=-=-=-=-=

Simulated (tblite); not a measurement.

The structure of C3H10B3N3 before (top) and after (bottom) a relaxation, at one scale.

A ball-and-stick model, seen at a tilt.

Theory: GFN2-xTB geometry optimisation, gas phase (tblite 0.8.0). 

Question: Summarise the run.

=-=-=-=-=

= Brief =
Return the records given above in their entirety, word for word.

= Solution =
Simulated (tblite); not a measurement.

The structure of C3H10B3N3 before (top) and after (bottom) a relaxation, at one scale.

A ball-and-stick model, seen at a tilt.

Theory: GFN2-xTB geometry optimisation, gas phase (tblite 0.8.0). 

Question: Summarise the run.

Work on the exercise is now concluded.